Work instruction >> Transcribe the records word for word, leaving nothing out.

Start of Block

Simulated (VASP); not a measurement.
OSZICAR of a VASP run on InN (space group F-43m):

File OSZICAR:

End of Block

Exercise answer >>
Simulated (VASP); not a measurement.
OSZICAR of a VASP run on InN (space group F-43m):

File OSZICAR:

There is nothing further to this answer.